# ACTIVITY
Your task is to quote the listing below exactly, beginning with its first line and ending on the line bearing "(d) uniaxial strain ε_zz = +0.50 % (+0.2".

Top of DATASET
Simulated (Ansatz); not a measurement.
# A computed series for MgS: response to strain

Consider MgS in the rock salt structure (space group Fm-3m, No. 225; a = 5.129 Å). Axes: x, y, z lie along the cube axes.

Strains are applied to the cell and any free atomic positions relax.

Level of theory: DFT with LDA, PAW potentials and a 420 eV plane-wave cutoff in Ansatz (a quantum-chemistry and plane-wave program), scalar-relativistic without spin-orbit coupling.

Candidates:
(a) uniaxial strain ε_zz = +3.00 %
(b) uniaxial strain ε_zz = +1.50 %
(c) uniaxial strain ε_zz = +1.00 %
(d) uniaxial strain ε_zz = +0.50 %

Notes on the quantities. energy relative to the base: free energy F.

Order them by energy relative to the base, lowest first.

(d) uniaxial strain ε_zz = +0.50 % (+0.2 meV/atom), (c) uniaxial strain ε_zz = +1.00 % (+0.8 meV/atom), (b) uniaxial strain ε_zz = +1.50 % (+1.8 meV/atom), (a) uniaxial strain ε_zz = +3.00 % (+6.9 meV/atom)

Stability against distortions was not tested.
Bottom of DATASET

# YOUR SOLUTION
Simulated (Ansatz); not a measurement.
# A computed series for MgS: response to strain

Consider MgS in the rock salt structure (space group Fm-3m, No. 225; a = 5.129 Å). Axes: x, y, z lie along the cube axes.

Strains are applied to the cell and any free atomic positions relax.

Level of theory: DFT with LDA, PAW potentials and a 420 eV plane-wave cutoff in Ansatz (a quantum-chemistry and plane-wave program), scalar-relativistic without spin-orbit coupling.

Candidates:
(a) uniaxial strain ε_zz = +3.00 %
(b) uniaxial strain ε_zz = +1.50 %
(c) uniaxial strain ε_zz = +1.00 %
(d) uniaxial strain ε_zz = +0.50 %

Notes on the quantities. energy relative to the base: free energy F.

Order them by energy relative to the base, lowest first.

(d) uniaxial strain ε_zz = +0.50 % (+0.2 meV/atom), (c) uniaxial strain ε_zz = +1.00 % (+0.8 meV/atom), (b) uniaxial strain ε_zz = +1.50 % (+1.8 meV/atom), (a) uniaxial strain ε_zz = +3.00 % (+6.9 meV/atom)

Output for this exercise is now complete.